» Assignment
From the first record below to the last, retype each one exactly.

============================================================

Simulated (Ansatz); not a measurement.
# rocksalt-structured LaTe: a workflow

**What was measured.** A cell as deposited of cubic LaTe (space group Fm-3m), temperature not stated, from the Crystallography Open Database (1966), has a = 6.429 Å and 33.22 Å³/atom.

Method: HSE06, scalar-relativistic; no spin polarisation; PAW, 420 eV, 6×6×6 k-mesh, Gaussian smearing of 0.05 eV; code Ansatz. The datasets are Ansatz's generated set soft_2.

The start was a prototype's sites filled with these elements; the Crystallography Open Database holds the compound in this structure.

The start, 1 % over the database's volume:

============================================================

» Task answer
Simulated (Ansatz); not a measurement.
# rocksalt-structured LaTe: a workflow

**What was measured.** A cell as deposited of cubic LaTe (space group Fm-3m), temperature not stated, from the Crystallography Open Database (1966), has a = 6.429 Å and 33.22 Å³/atom.

Method: HSE06, scalar-relativistic; no spin polarisation; PAW, 420 eV, 6×6×6 k-mesh, Gaussian smearing of 0.05 eV; code Ansatz. The datasets are Ansatz's generated set soft_2.

The start was a prototype's sites filled with these elements; the Crystallography Open Database holds the compound in this structure.

The start, 1 % over the database's volume:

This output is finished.